###

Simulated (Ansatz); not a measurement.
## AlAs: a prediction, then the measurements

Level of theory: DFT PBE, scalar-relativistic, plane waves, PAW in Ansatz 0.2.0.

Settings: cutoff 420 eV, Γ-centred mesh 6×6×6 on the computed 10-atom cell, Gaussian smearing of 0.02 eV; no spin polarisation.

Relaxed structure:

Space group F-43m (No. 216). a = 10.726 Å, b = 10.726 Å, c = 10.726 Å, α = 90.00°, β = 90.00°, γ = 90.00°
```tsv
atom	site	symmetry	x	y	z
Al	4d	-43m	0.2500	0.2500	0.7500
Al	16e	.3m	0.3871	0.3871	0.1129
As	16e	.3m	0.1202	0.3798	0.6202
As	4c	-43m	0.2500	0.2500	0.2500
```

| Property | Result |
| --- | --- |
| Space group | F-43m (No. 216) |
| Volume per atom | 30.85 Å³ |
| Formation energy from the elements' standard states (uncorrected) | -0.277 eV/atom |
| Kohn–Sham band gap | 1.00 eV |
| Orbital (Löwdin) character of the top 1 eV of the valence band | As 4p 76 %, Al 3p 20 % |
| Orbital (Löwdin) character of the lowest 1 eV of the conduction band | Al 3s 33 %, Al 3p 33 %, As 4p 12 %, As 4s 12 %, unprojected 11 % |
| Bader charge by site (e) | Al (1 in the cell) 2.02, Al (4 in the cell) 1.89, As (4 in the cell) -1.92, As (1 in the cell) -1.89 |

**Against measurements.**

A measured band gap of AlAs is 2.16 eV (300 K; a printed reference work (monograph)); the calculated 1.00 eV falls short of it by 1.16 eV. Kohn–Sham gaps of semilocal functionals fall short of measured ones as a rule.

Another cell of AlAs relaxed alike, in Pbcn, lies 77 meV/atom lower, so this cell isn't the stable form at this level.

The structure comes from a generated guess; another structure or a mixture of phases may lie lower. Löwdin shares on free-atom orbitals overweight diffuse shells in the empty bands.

###

_Required action_
What do the lines of the material read, from the first through the line with "Another cell of"? Transcribe them exactly and stop there.

_Solution_
Simulated (Ansatz); not a measurement.
## AlAs: a prediction, then the measurements

Level of theory: DFT PBE, scalar-relativistic, plane waves, PAW in Ansatz 0.2.0.

Settings: cutoff 420 eV, Γ-centred mesh 6×6×6 on the computed 10-atom cell, Gaussian smearing of 0.02 eV; no spin polarisation.

Relaxed structure:

Space group F-43m (No. 216). a = 10.726 Å, b = 10.726 Å, c = 10.726 Å, α = 90.00°, β = 90.00°, γ = 90.00°
```tsv
atom	site	symmetry	x	y	z
Al	4d	-43m	0.2500	0.2500	0.7500
Al	16e	.3m	0.3871	0.3871	0.1129
As	16e	.3m	0.1202	0.3798	0.6202
As	4c	-43m	0.2500	0.2500	0.2500
```

| Property | Result |
| --- | --- |
| Space group | F-43m (No. 216) |
| Volume per atom | 30.85 Å³ |
| Formation energy from the elements' standard states (uncorrected) | -0.277 eV/atom |
| Kohn–Sham band gap | 1.00 eV |
| Orbital (Löwdin) character of the top 1 eV of the valence band | As 4p 76 %, Al 3p 20 % |
| Orbital (Löwdin) character of the lowest 1 eV of the conduction band | Al 3s 33 %, Al 3p 33 %, As 4p 12 %, As 4s 12 %, unprojected 11 % |
| Bader charge by site (e) | Al (1 in the cell) 2.02, Al (4 in the cell) 1.89, As (4 in the cell) -1.92, As (1 in the cell) -1.89 |

**Against measurements.**

A measured band gap of AlAs is 2.16 eV (300 K; a printed reference work (monograph)); the calculated 1.00 eV falls short of it by 1.16 eV. Kohn–Sham gaps of semilocal functionals fall short of measured ones as a rule.

Another cell of AlAs relaxed alike, in Pbcn, lies 77 meV/atom lower, so this cell isn't the stable form at this level.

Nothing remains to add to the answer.